*** DATA LISTING Section Begins ***
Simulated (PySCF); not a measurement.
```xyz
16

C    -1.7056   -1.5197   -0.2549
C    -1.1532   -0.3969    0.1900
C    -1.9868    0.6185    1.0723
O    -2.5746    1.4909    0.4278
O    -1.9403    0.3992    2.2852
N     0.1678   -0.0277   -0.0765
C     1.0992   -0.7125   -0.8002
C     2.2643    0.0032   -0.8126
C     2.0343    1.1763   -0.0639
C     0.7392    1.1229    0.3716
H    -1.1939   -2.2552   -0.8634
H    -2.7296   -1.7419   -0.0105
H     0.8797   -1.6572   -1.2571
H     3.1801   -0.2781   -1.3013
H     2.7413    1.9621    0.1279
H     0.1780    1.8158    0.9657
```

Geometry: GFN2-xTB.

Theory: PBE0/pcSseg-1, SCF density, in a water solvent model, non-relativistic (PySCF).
*** DATA LISTING Section Ends ***

- WORK TASK: Return the listing above in its exact form.

- ANSWER SECTION:
Simulated (PySCF); not a measurement.
```xyz
16

C    -1.7056   -1.5197   -0.2549
C    -1.1532   -0.3969    0.1900
C    -1.9868    0.6185    1.0723
O    -2.5746    1.4909    0.4278
O    -1.9403    0.3992    2.2852
N     0.1678   -0.0277   -0.0765
C     1.0992   -0.7125   -0.8002
C     2.2643    0.0032   -0.8126
C     2.0343    1.1763   -0.0639
C     0.7392    1.1229    0.3716
H    -1.1939   -2.2552   -0.8634
H    -2.7296   -1.7419   -0.0105
H     0.8797   -1.6572   -1.2571
H     3.1801   -0.2781   -1.3013
H     2.7413    1.9621    0.1279
H     0.1780    1.8158    0.9657
```

Geometry: GFN2-xTB.

Theory: PBE0/pcSseg-1, SCF density, in a water solvent model, non-relativistic (PySCF).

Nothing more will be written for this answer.